• Supplied material:
-- Opening Marker --
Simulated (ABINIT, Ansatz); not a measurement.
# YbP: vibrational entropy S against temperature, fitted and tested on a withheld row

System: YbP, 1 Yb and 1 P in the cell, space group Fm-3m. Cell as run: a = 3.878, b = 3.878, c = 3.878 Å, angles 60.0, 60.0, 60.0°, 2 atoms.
-- Closing Marker --

• Assigned task:
Reprint every entry exactly.

• Written response:
Simulated (ABINIT, Ansatz); not a measurement.
# YbP: vibrational entropy S against temperature, fitted and tested on a withheld row

System: YbP, 1 Yb and 1 P in the cell, space group Fm-3m. Cell as run: a = 3.878, b = 3.878, c = 3.878 Å, angles 60.0, 60.0, 60.0°, 2 atoms.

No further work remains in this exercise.